%%

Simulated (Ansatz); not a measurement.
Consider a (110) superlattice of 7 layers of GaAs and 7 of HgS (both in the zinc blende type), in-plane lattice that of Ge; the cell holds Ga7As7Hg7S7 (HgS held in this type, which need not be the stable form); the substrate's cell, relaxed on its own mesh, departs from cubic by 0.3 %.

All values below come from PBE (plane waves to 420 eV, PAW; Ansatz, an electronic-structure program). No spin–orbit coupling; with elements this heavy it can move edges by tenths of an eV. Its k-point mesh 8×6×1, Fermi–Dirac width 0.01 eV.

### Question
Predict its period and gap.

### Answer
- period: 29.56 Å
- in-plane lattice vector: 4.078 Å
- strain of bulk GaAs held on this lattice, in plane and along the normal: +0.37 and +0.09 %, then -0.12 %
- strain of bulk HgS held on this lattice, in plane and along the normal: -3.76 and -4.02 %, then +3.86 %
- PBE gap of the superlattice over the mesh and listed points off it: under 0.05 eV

%%

# EXERCISE
Quote in full each line from the top of the records above through the line with "Consider a (110)"; stop after that line.

# TASK RESULT
Simulated (Ansatz); not a measurement.
Consider a (110) superlattice of 7 layers of GaAs and 7 of HgS (both in the zinc blende type), in-plane lattice that of Ge; the cell holds Ga7As7Hg7S7 (HgS held in this type, which need not be the stable form); the substrate's cell, relaxed on its own mesh, departs from cubic by 0.3 %.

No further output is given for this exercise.